*REQUIRED ACTION*.
After reading the entries below, copy word for word the lines from the first through the line containing "Relax the structure**", and stop there.

*EXTRACTED RECORDS*.
......

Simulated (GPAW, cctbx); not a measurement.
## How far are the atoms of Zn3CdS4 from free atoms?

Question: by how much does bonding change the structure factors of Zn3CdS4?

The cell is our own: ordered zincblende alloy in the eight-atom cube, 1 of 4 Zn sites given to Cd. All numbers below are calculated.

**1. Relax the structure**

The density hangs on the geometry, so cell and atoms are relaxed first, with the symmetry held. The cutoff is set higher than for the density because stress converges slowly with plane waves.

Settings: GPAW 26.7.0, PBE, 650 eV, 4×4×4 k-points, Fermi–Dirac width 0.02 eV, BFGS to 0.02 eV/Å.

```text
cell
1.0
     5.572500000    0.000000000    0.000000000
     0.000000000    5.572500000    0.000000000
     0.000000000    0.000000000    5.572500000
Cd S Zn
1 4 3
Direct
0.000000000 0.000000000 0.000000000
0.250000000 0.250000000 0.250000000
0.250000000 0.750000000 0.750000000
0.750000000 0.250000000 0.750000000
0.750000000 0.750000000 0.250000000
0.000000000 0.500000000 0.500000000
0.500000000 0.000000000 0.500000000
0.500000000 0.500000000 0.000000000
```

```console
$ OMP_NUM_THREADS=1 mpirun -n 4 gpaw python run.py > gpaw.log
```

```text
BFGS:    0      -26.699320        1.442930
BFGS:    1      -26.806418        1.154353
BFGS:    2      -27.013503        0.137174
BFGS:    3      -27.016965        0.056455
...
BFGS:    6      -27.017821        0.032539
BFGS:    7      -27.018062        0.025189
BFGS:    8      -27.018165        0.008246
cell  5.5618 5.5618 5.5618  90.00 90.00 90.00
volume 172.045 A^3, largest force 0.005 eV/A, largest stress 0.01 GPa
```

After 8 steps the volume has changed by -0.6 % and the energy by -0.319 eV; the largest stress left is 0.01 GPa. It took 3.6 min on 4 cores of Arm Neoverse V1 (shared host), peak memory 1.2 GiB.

......

*RESPONSE BOX*.
Simulated (GPAW, cctbx); not a measurement.
## How far are the atoms of Zn3CdS4 from free atoms?

Question: by how much does bonding change the structure factors of Zn3CdS4?

The cell is our own: ordered zincblende alloy in the eight-atom cube, 1 of 4 Zn sites given to Cd. All numbers below are calculated.

**1. Relax the structure**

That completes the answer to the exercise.